BRIEF: Copy the listing out exactly as shown.

:: EXTRACTED MATERIAL

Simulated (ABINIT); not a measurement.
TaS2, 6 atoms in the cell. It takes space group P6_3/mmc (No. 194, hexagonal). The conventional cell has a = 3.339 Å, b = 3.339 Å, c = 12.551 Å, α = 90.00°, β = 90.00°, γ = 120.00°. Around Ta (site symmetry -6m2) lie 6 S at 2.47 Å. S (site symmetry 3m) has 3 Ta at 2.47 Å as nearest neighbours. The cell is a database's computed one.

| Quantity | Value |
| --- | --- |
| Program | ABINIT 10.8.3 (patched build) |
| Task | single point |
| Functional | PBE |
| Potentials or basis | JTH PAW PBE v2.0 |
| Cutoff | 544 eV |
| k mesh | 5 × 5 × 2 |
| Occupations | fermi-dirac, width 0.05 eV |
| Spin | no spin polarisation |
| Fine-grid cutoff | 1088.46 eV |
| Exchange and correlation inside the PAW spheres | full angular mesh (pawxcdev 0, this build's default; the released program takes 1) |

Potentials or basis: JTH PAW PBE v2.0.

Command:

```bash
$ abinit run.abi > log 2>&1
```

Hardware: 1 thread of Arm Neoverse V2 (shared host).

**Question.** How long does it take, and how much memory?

::::

ANSWER AREA:
Simulated (ABINIT); not a measurement.
TaS2, 6 atoms in the cell. It takes space group P6_3/mmc (No. 194, hexagonal). The conventional cell has a = 3.339 Å, b = 3.339 Å, c = 12.551 Å, α = 90.00°, β = 90.00°, γ = 120.00°. Around Ta (site symmetry -6m2) lie 6 S at 2.47 Å. S (site symmetry 3m) has 3 Ta at 2.47 Å as nearest neighbours. The cell is a database's computed one.

| Quantity | Value |
| --- | --- |
| Program | ABINIT 10.8.3 (patched build) |
| Task | single point |
| Functional | PBE |
| Potentials or basis | JTH PAW PBE v2.0 |
| Cutoff | 544 eV |
| k mesh | 5 × 5 × 2 |
| Occupations | fermi-dirac, width 0.05 eV |
| Spin | no spin polarisation |
| Fine-grid cutoff | 1088.46 eV |
| Exchange and correlation inside the PAW spheres | full angular mesh (pawxcdev 0, this build's default; the released program takes 1) |

Potentials or basis: JTH PAW PBE v2.0.

Command:

```bash
$ abinit run.abi > log 2>&1
```

Hardware: 1 thread of Arm Neoverse V2 (shared host).

**Question.** How long does it take, and how much memory?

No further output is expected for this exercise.